> [Task item]
In the material below, transcribe every line from the first through the line holding "Å | Re | Im |", exactly, and stop after that line.

> [Source material]

- Opening Delimiter -

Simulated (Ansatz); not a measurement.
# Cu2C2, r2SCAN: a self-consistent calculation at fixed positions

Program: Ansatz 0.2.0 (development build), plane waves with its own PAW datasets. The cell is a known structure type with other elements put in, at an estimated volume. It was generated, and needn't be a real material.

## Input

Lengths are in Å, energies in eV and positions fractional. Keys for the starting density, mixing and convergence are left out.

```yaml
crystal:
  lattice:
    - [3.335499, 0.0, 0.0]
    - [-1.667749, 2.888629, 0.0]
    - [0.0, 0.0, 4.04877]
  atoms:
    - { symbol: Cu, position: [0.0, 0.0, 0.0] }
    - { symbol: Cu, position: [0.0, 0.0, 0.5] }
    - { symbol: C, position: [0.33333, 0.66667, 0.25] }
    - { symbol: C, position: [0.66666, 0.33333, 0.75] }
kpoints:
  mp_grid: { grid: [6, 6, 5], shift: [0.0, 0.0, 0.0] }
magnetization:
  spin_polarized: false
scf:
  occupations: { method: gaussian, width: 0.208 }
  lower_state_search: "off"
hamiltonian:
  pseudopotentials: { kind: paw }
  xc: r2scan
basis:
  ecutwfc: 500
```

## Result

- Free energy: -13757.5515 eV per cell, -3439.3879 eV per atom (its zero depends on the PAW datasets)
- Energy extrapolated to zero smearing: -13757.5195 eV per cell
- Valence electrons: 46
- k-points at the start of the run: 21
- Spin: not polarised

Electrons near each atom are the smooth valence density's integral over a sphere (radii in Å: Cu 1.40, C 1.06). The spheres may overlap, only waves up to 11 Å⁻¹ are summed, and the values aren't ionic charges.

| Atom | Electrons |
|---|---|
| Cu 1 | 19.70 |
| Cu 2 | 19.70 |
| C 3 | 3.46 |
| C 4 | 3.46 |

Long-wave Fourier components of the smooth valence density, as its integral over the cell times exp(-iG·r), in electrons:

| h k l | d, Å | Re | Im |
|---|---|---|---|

- Closing Delimiter -

> [Response]
Simulated (Ansatz); not a measurement.
# Cu2C2, r2SCAN: a self-consistent calculation at fixed positions

Program: Ansatz 0.2.0 (development build), plane waves with its own PAW datasets. The cell is a known structure type with other elements put in, at an estimated volume. It was generated, and needn't be a real material.

## Input

Lengths are in Å, energies in eV and positions fractional. Keys for the starting density, mixing and convergence are left out.

```yaml
crystal:
  lattice:
    - [3.335499, 0.0, 0.0]
    - [-1.667749, 2.888629, 0.0]
    - [0.0, 0.0, 4.04877]
  atoms:
    - { symbol: Cu, position: [0.0, 0.0, 0.0] }
    - { symbol: Cu, position: [0.0, 0.0, 0.5] }
    - { symbol: C, position: [0.33333, 0.66667, 0.25] }
    - { symbol: C, position: [0.66666, 0.33333, 0.75] }
kpoints:
  mp_grid: { grid: [6, 6, 5], shift: [0.0, 0.0, 0.0] }
magnetization:
  spin_polarized: false
scf:
  occupations: { method: gaussian, width: 0.208 }
  lower_state_search: "off"
hamiltonian:
  pseudopotentials: { kind: paw }
  xc: r2scan
basis:
  ecutwfc: 500
```

## Result

- Free energy: -13757.5515 eV per cell, -3439.3879 eV per atom (its zero depends on the PAW datasets)
- Energy extrapolated to zero smearing: -13757.5195 eV per cell
- Valence electrons: 46
- k-points at the start of the run: 21
- Spin: not polarised

Electrons near each atom are the smooth valence density's integral over a sphere (radii in Å: Cu 1.40, C 1.06). The spheres may overlap, only waves up to 11 Å⁻¹ are summed, and the values aren't ionic charges.

| Atom | Electrons |
|---|---|
| Cu 1 | 19.70 |
| Cu 2 | 19.70 |
| C 3 | 3.46 |
| C 4 | 3.46 |

Long-wave Fourier components of the smooth valence density, as its integral over the cell times exp(-iG·r), in electrons:

| h k l | d, Å | Re | Im |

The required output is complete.